_Dataset records:_
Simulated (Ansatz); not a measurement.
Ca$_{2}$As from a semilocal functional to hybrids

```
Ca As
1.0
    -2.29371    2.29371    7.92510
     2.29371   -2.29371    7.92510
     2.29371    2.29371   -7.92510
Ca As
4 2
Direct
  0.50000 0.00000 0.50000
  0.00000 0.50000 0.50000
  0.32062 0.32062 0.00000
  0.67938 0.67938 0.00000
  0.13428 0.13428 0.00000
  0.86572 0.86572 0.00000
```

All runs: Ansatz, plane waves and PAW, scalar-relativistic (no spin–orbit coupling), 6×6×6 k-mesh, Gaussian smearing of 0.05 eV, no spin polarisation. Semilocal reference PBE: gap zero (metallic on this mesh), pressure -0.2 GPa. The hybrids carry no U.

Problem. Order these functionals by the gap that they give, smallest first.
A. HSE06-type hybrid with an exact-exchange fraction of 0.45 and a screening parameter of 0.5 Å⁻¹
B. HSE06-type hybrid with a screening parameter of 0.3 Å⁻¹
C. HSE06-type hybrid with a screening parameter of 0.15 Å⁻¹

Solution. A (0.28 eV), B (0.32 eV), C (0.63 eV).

_Work task:_
Could you restate, word for word, the lines above from the one with "Problem. Order these" to the one with "B. HSE06-type hybrid", both included?

_Your solution:_
Problem. Order these functionals by the gap that they give, smallest first.
A. HSE06-type hybrid with an exact-exchange fraction of 0.45 and a screening parameter of 0.5 Å⁻¹
B. HSE06-type hybrid with a screening parameter of 0.3 Å⁻¹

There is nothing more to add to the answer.